_Work item_. The lines from the start of the listing through the line containing "# GaN [001], rock salt: pulling along c" should be printed exactly, and no other lines should be printed.

▬▬▬▬▬▬

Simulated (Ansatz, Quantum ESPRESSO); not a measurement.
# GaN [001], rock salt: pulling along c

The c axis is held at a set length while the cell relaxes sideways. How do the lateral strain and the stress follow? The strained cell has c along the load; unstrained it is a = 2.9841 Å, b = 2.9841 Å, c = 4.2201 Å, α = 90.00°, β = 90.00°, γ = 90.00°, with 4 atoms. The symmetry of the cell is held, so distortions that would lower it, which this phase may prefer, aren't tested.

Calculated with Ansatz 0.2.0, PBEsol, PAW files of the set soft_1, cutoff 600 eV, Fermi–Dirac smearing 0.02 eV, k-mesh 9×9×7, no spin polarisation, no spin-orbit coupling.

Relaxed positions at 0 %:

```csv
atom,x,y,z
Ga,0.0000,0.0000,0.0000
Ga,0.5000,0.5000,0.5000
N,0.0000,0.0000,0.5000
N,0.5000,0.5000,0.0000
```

▬▬▬▬▬▬

_Task result_.
Simulated (Ansatz, Quantum ESPRESSO); not a measurement.
# GaN [001], rock salt: pulling along c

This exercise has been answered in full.